### WORK ORDER
Once the line with "What kind of motion is it?" is found in the data, output it and each following line exactly, up to and including the line with "At what wavenumber does it lie?", and nothing before or after.

EXTRACTED DATA section start
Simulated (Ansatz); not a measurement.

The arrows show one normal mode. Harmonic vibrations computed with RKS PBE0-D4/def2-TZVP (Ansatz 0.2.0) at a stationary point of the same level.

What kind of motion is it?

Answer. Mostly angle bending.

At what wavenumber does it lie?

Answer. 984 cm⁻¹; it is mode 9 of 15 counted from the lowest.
EXTRACTED DATA section end

### YOUR RESPONSE
What kind of motion is it?

Answer. Mostly angle bending.

At what wavenumber does it lie?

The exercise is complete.